####

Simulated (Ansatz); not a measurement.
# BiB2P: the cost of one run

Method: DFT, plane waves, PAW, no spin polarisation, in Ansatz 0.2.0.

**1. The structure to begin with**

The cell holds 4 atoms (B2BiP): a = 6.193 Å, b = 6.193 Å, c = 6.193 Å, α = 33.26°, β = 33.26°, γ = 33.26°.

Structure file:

####

**Work task**. Retype the listing from its first line onward, stopping after the line that contains "The cell holds" has been retyped in full.

**Your solution**.
Simulated (Ansatz); not a measurement.
# BiB2P: the cost of one run

Method: DFT, plane waves, PAW, no spin polarisation, in Ansatz 0.2.0.

**1. The structure to begin with**

The cell holds 4 atoms (B2BiP): a = 6.193 Å, b = 6.193 Å, c = 6.193 Å, α = 33.26°, β = 33.26°, γ = 33.26°.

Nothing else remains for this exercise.